§ **Extracted records**
━━━━
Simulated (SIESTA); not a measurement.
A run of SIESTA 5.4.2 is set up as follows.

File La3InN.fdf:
━━━━

Transcribe all of the records above without altering anything.

§ **Exercise result**
Simulated (SIESTA); not a measurement.
A run of SIESTA 5.4.2 is set up as follows.

File La3InN.fdf:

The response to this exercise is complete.